**ENTRIES SHOWN**
+ + + + +

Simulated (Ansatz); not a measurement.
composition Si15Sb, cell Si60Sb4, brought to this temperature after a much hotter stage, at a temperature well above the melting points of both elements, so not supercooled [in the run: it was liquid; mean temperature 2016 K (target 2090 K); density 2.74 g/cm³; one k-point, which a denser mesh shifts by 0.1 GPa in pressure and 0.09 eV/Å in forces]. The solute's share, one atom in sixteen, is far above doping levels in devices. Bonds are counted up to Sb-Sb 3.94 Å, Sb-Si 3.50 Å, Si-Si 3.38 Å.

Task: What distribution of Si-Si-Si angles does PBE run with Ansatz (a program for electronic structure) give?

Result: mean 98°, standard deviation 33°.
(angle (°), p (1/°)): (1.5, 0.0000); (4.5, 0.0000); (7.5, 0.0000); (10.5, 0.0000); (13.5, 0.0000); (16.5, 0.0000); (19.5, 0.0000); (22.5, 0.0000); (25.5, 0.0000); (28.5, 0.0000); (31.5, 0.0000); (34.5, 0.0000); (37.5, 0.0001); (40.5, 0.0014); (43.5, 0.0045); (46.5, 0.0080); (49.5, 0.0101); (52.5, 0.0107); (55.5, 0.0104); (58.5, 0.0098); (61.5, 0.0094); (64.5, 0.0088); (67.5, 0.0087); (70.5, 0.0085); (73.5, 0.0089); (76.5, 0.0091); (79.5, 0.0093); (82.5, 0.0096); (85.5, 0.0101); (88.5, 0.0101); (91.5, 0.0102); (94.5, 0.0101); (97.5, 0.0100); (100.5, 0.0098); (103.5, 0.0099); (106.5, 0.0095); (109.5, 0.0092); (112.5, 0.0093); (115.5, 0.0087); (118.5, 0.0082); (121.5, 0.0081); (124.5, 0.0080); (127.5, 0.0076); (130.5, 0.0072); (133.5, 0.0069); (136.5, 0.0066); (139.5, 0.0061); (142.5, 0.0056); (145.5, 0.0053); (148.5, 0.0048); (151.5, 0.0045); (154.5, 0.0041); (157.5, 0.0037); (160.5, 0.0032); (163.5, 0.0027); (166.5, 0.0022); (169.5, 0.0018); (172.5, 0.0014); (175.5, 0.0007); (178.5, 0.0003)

+ + + + +

**WORK TASK**
Look above for the line with "composition Si15Sb, cell" and the line with "Result: mean 98°, standard deviation 33°.". Write out those two lines and all the lines between them, exactly, and no others.

**REPLY**
composition Si15Sb, cell Si60Sb4, brought to this temperature after a much hotter stage, at a temperature well above the melting points of both elements, so not supercooled [in the run: it was liquid; mean temperature 2016 K (target 2090 K); density 2.74 g/cm³; one k-point, which a denser mesh shifts by 0.1 GPa in pressure and 0.09 eV/Å in forces]. The solute's share, one atom in sixteen, is far above doping levels in devices. Bonds are counted up to Sb-Sb 3.94 Å, Sb-Si 3.50 Å, Si-Si 3.38 Å.

Task: What distribution of Si-Si-Si angles does PBE run with Ansatz (a program for electronic structure) give?

Result: mean 98°, standard deviation 33°.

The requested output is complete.